◆ Assignment ◆
The entries below are to be copied exactly, with nothing left out.

◆ Records shown ◆
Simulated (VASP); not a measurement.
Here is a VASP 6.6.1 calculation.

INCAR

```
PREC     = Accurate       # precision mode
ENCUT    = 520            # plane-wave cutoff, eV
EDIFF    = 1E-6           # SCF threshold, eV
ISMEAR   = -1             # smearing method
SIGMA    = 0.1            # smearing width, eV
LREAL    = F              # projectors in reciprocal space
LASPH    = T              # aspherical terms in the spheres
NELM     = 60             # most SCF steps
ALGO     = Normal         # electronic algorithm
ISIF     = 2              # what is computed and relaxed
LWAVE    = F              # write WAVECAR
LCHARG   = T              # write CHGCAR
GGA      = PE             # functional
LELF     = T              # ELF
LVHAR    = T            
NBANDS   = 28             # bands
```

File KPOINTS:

◆ Task response ◆
Simulated (VASP); not a measurement.
Here is a VASP 6.6.1 calculation.

INCAR

```
PREC     = Accurate       # precision mode
ENCUT    = 520            # plane-wave cutoff, eV
EDIFF    = 1E-6           # SCF threshold, eV
ISMEAR   = -1             # smearing method
SIGMA    = 0.1            # smearing width, eV
LREAL    = F              # projectors in reciprocal space
LASPH    = T              # aspherical terms in the spheres
NELM     = 60             # most SCF steps
ALGO     = Normal         # electronic algorithm
ISIF     = 2              # what is computed and relaxed
LWAVE    = F              # write WAVECAR
LCHARG   = T              # write CHGCAR
GGA      = PE             # functional
LELF     = T              # ELF
LVHAR    = T            
NBANDS   = 28             # bands
```

File KPOINTS:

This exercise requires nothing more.